Data shown
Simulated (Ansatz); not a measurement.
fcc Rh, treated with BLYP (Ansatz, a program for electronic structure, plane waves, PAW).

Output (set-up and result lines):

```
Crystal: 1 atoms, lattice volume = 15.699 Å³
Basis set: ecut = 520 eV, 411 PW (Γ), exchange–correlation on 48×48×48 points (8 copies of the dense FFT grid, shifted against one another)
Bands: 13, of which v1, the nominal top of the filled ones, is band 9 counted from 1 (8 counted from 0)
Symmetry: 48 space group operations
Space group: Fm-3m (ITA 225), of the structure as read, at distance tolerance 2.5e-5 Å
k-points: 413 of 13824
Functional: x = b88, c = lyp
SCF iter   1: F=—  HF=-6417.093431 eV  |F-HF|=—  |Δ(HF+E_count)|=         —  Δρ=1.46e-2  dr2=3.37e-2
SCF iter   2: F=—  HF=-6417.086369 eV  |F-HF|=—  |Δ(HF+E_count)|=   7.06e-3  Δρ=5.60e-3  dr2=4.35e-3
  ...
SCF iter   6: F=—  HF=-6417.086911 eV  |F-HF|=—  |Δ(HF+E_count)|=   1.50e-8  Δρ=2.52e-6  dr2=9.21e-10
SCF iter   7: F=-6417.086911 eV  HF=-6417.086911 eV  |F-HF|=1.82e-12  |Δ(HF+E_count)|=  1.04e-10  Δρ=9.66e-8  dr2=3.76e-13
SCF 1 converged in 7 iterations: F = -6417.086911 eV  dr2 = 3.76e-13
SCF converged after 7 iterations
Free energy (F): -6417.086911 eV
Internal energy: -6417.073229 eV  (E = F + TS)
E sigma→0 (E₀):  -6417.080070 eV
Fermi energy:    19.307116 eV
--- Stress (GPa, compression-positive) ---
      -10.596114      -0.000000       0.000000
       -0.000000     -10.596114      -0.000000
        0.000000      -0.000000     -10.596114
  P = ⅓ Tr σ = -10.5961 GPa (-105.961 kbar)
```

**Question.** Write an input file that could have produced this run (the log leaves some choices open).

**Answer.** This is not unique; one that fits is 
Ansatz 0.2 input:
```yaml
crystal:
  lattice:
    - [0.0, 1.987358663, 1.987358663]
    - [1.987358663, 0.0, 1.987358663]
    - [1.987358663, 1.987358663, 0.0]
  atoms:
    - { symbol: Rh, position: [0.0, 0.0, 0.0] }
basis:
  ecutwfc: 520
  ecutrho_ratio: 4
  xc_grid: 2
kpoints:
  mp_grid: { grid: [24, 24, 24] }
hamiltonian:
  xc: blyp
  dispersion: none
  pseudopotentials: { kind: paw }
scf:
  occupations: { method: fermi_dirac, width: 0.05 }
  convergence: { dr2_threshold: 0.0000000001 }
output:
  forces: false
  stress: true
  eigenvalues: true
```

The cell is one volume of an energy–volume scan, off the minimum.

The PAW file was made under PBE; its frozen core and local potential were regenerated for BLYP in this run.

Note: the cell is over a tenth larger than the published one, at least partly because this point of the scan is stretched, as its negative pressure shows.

Assignment
Give back exactly the lines above, from the line containing "that fits is" through the line containing "The PAW file", with both end lines and nothing more.

Reply
**Answer.** This is not unique; one that fits is 
Ansatz 0.2 input:
```yaml
crystal:
  lattice:
    - [0.0, 1.987358663, 1.987358663]
    - [1.987358663, 0.0, 1.987358663]
    - [1.987358663, 1.987358663, 0.0]
  atoms:
    - { symbol: Rh, position: [0.0, 0.0, 0.0] }
basis:
  ecutwfc: 520
  ecutrho_ratio: 4
  xc_grid: 2
kpoints:
  mp_grid: { grid: [24, 24, 24] }
hamiltonian:
  xc: blyp
  dispersion: none
  pseudopotentials: { kind: paw }
scf:
  occupations: { method: fermi_dirac, width: 0.05 }
  convergence: { dr2_threshold: 0.0000000001 }
output:
  forces: false
  stress: true
  eigenvalues: true
```

The cell is one volume of an energy–volume scan, off the minimum.

The PAW file was made under PBE; its frozen core and local potential were regenerated for BLYP in this run.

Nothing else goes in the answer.